▶ **RAW DATA**:
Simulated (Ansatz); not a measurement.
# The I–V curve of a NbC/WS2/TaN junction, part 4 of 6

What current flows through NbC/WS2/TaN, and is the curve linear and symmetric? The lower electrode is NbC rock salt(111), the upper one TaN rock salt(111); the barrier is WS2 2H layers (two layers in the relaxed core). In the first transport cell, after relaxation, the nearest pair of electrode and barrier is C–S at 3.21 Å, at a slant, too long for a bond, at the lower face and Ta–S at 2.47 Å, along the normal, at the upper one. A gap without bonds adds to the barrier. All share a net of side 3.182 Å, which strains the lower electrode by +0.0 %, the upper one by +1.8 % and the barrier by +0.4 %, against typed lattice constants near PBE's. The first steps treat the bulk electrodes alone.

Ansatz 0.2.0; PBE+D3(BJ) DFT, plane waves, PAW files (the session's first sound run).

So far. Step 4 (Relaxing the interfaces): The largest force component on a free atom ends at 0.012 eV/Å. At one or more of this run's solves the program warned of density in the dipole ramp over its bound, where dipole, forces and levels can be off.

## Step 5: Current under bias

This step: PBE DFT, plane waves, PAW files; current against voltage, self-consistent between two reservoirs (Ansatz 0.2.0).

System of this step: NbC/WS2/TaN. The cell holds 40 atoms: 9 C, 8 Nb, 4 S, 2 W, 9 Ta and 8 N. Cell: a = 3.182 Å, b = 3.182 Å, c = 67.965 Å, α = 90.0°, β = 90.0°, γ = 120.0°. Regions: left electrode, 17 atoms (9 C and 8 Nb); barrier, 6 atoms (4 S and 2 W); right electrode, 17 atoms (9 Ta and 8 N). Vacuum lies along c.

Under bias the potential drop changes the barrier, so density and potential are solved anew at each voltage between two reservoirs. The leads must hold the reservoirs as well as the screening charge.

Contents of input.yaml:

▶ **WORK ORDER**: If a line falls between the first line of the entries and the line containing "System of this", or is one of those two, restate it word for word; leave all other lines out.

▶ **EXPECTED ANSWER**:
Simulated (Ansatz); not a measurement.
# The I–V curve of a NbC/WS2/TaN junction, part 4 of 6

What current flows through NbC/WS2/TaN, and is the curve linear and symmetric? The lower electrode is NbC rock salt(111), the upper one TaN rock salt(111); the barrier is WS2 2H layers (two layers in the relaxed core). In the first transport cell, after relaxation, the nearest pair of electrode and barrier is C–S at 3.21 Å, at a slant, too long for a bond, at the lower face and Ta–S at 2.47 Å, along the normal, at the upper one. A gap without bonds adds to the barrier. All share a net of side 3.182 Å, which strains the lower electrode by +0.0 %, the upper one by +1.8 % and the barrier by +0.4 %, against typed lattice constants near PBE's. The first steps treat the bulk electrodes alone.

Ansatz 0.2.0; PBE+D3(BJ) DFT, plane waves, PAW files (the session's first sound run).

So far. Step 4 (Relaxing the interfaces): The largest force component on a free atom ends at 0.012 eV/Å. At one or more of this run's solves the program warned of density in the dipole ramp over its bound, where dipole, forces and levels can be off.

## Step 5: Current under bias

This step: PBE DFT, plane waves, PAW files; current against voltage, self-consistent between two reservoirs (Ansatz 0.2.0).

System of this step: NbC/WS2/TaN. The cell holds 40 atoms: 9 C, 8 Nb, 4 S, 2 W, 9 Ta and 8 N. Cell: a = 3.182 Å, b = 3.182 Å, c = 67.965 Å, α = 90.0°, β = 90.0°, γ = 120.0°. Regions: left electrode, 17 atoms (9 C and 8 Nb); barrier, 6 atoms (4 S and 2 W); right electrode, 17 atoms (9 Ta and 8 N). Vacuum lies along c.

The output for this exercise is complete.